**Data for review**
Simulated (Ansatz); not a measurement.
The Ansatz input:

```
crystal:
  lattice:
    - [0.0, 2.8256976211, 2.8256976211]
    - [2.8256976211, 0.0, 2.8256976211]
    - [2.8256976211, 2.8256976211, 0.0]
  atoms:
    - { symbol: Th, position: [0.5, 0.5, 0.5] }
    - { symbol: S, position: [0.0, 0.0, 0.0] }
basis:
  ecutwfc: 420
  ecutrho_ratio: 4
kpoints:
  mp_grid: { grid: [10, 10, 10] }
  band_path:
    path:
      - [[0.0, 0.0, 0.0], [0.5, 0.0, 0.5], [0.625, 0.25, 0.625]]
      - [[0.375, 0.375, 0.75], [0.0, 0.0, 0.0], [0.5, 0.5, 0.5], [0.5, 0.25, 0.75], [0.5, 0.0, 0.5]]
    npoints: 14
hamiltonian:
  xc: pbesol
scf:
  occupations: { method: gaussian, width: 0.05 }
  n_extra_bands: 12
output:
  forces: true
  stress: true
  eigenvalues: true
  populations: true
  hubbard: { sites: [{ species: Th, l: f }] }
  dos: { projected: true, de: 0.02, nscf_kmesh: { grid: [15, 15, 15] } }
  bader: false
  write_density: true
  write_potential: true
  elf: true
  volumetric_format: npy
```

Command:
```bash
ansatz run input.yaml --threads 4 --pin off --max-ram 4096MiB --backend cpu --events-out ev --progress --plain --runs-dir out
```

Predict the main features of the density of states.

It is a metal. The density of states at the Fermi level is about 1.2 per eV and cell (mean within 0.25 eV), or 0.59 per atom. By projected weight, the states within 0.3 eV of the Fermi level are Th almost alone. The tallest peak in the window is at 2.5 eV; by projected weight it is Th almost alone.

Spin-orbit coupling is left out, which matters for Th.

**Task item**
Retype the material above in full, keeping every word as it stands.

**Written solution**
Simulated (Ansatz); not a measurement.
The Ansatz input:

```
crystal:
  lattice:
    - [0.0, 2.8256976211, 2.8256976211]
    - [2.8256976211, 0.0, 2.8256976211]
    - [2.8256976211, 2.8256976211, 0.0]
  atoms:
    - { symbol: Th, position: [0.5, 0.5, 0.5] }
    - { symbol: S, position: [0.0, 0.0, 0.0] }
basis:
  ecutwfc: 420
  ecutrho_ratio: 4
kpoints:
  mp_grid: { grid: [10, 10, 10] }
  band_path:
    path:
      - [[0.0, 0.0, 0.0], [0.5, 0.0, 0.5], [0.625, 0.25, 0.625]]
      - [[0.375, 0.375, 0.75], [0.0, 0.0, 0.0], [0.5, 0.5, 0.5], [0.5, 0.25, 0.75], [0.5, 0.0, 0.5]]
    npoints: 14
hamiltonian:
  xc: pbesol
scf:
  occupations: { method: gaussian, width: 0.05 }
  n_extra_bands: 12
output:
  forces: true
  stress: true
  eigenvalues: true
  populations: true
  hubbard: { sites: [{ species: Th, l: f }] }
  dos: { projected: true, de: 0.02, nscf_kmesh: { grid: [15, 15, 15] } }
  bader: false
  write_density: true
  write_potential: true
  elf: true
  volumetric_format: npy
```

Command:
```bash
ansatz run input.yaml --threads 4 --pin off --max-ram 4096MiB --backend cpu --events-out ev --progress --plain --runs-dir out
```

Predict the main features of the density of states.

It is a metal. The density of states at the Fermi level is about 1.2 per eV and cell (mean within 0.25 eV), or 0.59 per atom. By projected weight, the states within 0.3 eV of the Fermi level are Th almost alone. The tallest peak in the window is at 2.5 eV; by projected weight it is Th almost alone.

Spin-orbit coupling is left out, which matters for Th.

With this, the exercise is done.